▸ Work order
Word for word, set down every line of the entries below from the line with "Alike in all" to the line with "Question: Fill in the values left out.", including both, and no other line.

# # # # # # #

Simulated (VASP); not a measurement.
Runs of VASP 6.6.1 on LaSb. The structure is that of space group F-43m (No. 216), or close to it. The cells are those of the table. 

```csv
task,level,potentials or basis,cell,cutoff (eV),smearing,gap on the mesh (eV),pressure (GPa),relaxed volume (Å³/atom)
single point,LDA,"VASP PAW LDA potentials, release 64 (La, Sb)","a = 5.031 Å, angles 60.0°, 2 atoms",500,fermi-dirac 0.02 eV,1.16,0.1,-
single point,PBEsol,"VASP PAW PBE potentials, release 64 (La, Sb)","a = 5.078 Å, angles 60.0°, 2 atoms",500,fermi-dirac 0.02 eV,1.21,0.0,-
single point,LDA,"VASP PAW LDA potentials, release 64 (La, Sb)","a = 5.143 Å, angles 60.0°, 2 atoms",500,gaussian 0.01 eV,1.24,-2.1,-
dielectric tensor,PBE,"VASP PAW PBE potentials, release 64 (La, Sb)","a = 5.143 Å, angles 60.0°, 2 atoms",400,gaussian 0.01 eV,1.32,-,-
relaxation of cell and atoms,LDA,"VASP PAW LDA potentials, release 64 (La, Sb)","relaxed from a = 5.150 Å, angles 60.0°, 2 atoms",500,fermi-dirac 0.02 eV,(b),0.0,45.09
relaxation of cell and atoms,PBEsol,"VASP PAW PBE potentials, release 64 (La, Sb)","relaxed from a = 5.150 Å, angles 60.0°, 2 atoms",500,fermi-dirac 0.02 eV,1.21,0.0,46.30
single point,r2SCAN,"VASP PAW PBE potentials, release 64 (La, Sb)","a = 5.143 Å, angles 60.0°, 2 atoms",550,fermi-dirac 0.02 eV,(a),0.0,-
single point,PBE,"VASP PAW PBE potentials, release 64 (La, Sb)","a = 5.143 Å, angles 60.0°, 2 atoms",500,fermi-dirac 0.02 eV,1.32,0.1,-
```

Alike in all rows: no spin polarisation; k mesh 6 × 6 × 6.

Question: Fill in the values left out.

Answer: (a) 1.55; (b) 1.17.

# # # # # # #

▸ Exercise solution
Alike in all rows: no spin polarisation; k mesh 6 × 6 × 6.

Question: Fill in the values left out.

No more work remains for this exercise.